→ **REQUIRED ACTION**
Return the lines below exactly as they appear, please, starting with the first and ending with the one that contains "(Ti_sv, Ge_d, Pd)".

══════════════════════════════

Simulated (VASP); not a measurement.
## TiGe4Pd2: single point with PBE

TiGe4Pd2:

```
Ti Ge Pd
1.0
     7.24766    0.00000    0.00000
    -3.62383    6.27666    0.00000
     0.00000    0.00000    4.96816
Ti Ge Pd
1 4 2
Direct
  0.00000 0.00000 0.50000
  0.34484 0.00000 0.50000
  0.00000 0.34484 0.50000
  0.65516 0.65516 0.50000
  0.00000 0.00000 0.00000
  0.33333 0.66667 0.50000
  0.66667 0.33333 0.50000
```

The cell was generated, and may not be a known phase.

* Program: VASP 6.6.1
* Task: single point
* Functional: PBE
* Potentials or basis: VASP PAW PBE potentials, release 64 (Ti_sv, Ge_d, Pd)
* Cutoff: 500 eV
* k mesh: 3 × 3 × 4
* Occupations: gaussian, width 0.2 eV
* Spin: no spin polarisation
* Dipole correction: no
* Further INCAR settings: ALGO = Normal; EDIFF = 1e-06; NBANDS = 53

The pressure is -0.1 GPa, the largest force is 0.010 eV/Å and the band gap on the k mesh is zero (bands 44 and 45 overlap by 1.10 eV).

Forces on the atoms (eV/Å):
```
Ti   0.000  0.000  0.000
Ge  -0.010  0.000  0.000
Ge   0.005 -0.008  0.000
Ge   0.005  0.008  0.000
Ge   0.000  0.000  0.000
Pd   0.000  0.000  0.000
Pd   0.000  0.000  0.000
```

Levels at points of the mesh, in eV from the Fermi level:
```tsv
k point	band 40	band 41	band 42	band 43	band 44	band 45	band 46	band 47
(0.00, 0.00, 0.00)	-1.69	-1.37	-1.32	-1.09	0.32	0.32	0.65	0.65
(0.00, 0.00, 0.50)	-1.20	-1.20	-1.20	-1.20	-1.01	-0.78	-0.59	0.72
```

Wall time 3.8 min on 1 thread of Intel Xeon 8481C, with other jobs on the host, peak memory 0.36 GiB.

══════════════════════════════

→ **ANSWER AREA**
Simulated (VASP); not a measurement.
## TiGe4Pd2: single point with PBE

TiGe4Pd2:

```
Ti Ge Pd
1.0
     7.24766    0.00000    0.00000
    -3.62383    6.27666    0.00000
     0.00000    0.00000    4.96816
Ti Ge Pd
1 4 2
Direct
  0.00000 0.00000 0.50000
  0.34484 0.00000 0.50000
  0.00000 0.34484 0.50000
  0.65516 0.65516 0.50000
  0.00000 0.00000 0.00000
  0.33333 0.66667 0.50000
  0.66667 0.33333 0.50000
```

The cell was generated, and may not be a known phase.

* Program: VASP 6.6.1
* Task: single point
* Functional: PBE
* Potentials or basis: VASP PAW PBE potentials, release 64 (Ti_sv, Ge_d, Pd)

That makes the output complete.